Required action: Restate the listing exactly.

** Opening Information block **

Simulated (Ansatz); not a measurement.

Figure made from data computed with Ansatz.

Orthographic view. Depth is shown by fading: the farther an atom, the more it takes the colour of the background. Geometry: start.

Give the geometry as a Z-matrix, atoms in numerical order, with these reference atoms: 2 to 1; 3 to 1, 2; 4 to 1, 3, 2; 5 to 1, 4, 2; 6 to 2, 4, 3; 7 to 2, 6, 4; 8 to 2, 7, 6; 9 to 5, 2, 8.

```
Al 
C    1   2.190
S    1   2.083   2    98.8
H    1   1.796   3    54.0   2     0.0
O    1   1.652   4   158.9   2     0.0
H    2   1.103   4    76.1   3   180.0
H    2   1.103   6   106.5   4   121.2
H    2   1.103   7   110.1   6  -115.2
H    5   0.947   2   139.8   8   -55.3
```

** Closing Information block **

Task result:
Simulated (Ansatz); not a measurement.

Figure made from data computed with Ansatz.

Orthographic view. Depth is shown by fading: the farther an atom, the more it takes the colour of the background. Geometry: start.

Give the geometry as a Z-matrix, atoms in numerical order, with these reference atoms: 2 to 1; 3 to 1, 2; 4 to 1, 3, 2; 5 to 1, 4, 2; 6 to 2, 4, 3; 7 to 2, 6, 4; 8 to 2, 7, 6; 9 to 5, 2, 8.

```
Al 
C    1   2.190
S    1   2.083   2    98.8
H    1   1.796   3    54.0   2     0.0
O    1   1.652   4   158.9   2     0.0
H    2   1.103   4    76.1   3   180.0
H    2   1.103   6   106.5   4   121.2
H    2   1.103   7   110.1   6  -115.2
H    5   0.947   2   139.8   8   -55.3
```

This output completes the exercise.